Data:
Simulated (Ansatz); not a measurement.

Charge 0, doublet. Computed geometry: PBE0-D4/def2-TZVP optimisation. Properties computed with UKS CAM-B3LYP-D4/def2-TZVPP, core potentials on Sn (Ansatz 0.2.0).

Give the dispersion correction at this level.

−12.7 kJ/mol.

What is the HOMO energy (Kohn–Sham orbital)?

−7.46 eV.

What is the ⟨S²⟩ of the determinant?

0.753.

Requirement: Please retype the data exactly as it stands, from its first line down to the line that contains "What is the ⟨S²⟩ of the determinant?", then stop.

Response box:
Simulated (Ansatz); not a measurement.

Charge 0, doublet. Computed geometry: PBE0-D4/def2-TZVP optimisation. Properties computed with UKS CAM-B3LYP-D4/def2-TZVPP, core potentials on Sn (Ansatz 0.2.0).

Give the dispersion correction at this level.

−12.7 kJ/mol.

What is the HOMO energy (Kohn–Sham orbital)?

−7.46 eV.

What is the ⟨S²⟩ of the determinant?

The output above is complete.